DATA
────────────────
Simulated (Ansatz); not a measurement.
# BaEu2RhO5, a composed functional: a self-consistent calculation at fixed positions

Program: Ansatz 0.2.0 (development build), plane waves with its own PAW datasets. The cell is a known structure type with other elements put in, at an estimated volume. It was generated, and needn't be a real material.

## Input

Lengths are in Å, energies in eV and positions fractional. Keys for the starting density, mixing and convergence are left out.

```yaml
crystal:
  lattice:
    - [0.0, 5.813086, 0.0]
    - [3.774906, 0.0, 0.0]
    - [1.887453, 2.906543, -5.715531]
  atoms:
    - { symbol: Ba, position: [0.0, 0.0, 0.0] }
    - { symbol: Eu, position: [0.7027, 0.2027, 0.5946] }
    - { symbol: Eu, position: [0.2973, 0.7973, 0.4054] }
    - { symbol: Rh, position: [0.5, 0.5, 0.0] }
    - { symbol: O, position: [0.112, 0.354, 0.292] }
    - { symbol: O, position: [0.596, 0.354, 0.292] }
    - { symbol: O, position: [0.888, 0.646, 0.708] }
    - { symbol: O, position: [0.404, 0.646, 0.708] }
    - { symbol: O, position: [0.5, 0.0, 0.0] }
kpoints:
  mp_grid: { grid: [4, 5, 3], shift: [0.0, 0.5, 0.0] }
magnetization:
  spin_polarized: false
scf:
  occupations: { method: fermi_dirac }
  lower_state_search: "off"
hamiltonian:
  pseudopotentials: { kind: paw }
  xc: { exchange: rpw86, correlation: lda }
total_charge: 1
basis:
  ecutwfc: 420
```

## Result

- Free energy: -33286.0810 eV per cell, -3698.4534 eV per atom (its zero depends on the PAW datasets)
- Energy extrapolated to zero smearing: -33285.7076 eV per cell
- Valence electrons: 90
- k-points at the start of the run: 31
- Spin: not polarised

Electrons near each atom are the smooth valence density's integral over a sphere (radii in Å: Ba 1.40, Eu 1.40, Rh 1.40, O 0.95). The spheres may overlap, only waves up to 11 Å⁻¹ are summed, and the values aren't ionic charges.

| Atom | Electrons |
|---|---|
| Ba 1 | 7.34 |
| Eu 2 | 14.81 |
────────────────

WORK ITEM
Using the data above, reproduce exactly the lines from the line that contains "Atom | Electrons |" through the line that contains "Ba 1 | 7.34 |", including both.

WRITTEN REPLY
| Atom | Electrons |
|---|---|
| Ba 1 | 7.34 |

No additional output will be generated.